### SOURCE MATERIAL
======
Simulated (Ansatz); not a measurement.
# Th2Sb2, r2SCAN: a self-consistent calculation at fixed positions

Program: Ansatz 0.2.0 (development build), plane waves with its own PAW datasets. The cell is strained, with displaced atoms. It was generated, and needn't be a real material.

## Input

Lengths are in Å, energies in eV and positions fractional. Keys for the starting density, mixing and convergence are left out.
======

### WORK ITEM
Reprint the listing above. Keep every line exactly as it is.

### EXERCISE SOLUTION
Simulated (Ansatz); not a measurement.
# Th2Sb2, r2SCAN: a self-consistent calculation at fixed positions

Program: Ansatz 0.2.0 (development build), plane waves with its own PAW datasets. The cell is strained, with displaced atoms. It was generated, and needn't be a real material.

## Input

Lengths are in Å, energies in eV and positions fractional. Keys for the starting density, mixing and convergence are left out.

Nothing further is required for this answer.